(INFORMATION PROVIDED Opens)

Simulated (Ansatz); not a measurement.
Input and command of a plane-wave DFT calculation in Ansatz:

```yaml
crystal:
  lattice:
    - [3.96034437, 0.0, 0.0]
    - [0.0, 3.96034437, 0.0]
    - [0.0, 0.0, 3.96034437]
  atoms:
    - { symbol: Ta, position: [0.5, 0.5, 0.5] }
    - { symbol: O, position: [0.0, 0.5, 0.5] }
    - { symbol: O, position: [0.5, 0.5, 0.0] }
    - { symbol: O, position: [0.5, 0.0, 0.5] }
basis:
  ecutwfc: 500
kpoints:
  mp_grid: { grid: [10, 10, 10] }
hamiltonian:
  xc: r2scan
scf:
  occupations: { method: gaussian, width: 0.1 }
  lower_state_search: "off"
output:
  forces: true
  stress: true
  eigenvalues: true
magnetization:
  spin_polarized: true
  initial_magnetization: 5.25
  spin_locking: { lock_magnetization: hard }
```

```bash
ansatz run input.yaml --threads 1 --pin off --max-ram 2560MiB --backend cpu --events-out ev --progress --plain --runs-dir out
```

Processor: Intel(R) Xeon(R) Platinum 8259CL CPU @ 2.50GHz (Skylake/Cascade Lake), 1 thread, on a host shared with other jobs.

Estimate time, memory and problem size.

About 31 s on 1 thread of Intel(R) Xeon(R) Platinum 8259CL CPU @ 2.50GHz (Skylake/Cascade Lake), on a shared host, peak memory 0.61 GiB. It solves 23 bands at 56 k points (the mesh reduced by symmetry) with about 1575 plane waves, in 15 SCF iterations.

(INFORMATION PROVIDED Closes)

> [ACTIVITY] Reproduce word for word the material above, starting with the line that has "Processor: Intel(R) Xeon(R)" and stopping after the line that has "Estimate time, memory and problem size.".

> [TASK RESULT]
Processor: Intel(R) Xeon(R) Platinum 8259CL CPU @ 2.50GHz (Skylake/Cascade Lake), 1 thread, on a host shared with other jobs.

Estimate time, memory and problem size.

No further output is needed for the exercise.